* Data extracts *
+++
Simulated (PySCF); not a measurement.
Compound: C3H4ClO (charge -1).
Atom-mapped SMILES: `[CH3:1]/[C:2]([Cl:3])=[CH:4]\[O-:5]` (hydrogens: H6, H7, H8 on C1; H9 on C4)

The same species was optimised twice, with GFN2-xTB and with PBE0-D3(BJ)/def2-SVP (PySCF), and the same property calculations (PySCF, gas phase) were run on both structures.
+++

* Work item *
Every line from above should appear again in the answer, exactly as written.

* Reply *
Simulated (PySCF); not a measurement.
Compound: C3H4ClO (charge -1).
Atom-mapped SMILES: `[CH3:1]/[C:2]([Cl:3])=[CH:4]\[O-:5]` (hydrogens: H6, H7, H8 on C1; H9 on C4)

The same species was optimised twice, with GFN2-xTB and with PBE0-D3(BJ)/def2-SVP (PySCF), and the same property calculations (PySCF, gas phase) were run on both structures.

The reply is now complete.